■ Assignment: Only the lines below starting at the one that contains "The cell holds" and ending at the one that contains "Ansatz runs on its PAW soft_1 files." are to be reproduced, exactly and with both ends kept.

=== Given records ===

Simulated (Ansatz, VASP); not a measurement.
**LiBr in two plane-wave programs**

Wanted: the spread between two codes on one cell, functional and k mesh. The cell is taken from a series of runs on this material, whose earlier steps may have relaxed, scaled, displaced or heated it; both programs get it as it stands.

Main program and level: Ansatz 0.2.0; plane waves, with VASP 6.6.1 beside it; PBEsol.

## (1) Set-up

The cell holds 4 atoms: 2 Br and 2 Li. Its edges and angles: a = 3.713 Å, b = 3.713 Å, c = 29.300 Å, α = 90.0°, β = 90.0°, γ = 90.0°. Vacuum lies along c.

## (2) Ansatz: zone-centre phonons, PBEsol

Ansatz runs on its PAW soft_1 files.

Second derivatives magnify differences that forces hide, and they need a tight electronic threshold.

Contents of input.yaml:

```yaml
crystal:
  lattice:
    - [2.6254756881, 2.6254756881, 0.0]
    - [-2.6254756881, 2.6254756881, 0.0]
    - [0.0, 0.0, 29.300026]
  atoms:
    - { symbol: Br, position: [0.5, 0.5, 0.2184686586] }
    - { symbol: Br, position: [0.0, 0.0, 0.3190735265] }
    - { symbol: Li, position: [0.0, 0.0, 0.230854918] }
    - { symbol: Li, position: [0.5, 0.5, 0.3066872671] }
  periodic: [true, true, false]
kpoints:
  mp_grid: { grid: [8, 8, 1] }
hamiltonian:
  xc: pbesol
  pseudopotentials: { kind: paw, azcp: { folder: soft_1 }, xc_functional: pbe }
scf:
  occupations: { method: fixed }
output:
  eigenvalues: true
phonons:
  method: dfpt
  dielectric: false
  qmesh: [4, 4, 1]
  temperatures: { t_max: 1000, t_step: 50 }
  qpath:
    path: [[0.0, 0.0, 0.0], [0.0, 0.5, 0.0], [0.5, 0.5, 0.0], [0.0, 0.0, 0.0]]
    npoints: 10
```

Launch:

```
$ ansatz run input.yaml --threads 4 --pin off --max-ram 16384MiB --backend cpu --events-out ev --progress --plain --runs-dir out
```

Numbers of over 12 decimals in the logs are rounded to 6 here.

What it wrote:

===

■ Task solution:
The cell holds 4 atoms: 2 Br and 2 Li. Its edges and angles: a = 3.713 Å, b = 3.713 Å, c = 29.300 Å, α = 90.0°, β = 90.0°, γ = 90.0°. Vacuum lies along c.

## (2) Ansatz: zone-centre phonons, PBEsol

Ansatz runs on its PAW soft_1 files.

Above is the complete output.